RAW DATA »
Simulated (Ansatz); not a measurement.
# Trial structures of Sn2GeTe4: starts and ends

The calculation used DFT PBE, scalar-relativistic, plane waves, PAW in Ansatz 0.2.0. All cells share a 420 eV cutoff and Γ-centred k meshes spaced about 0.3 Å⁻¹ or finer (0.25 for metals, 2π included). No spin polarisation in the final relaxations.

BRIEF » Each record above should be returned exactly as it appears.

RESPONSE AREA »
Simulated (Ansatz); not a measurement.
# Trial structures of Sn2GeTe4: starts and ends

The calculation used DFT PBE, scalar-relativistic, plane waves, PAW in Ansatz 0.2.0. All cells share a 420 eV cutoff and Γ-centred k meshes spaced about 0.3 Å⁻¹ or finer (0.25 for metals, 2π included). No spin polarisation in the final relaxations.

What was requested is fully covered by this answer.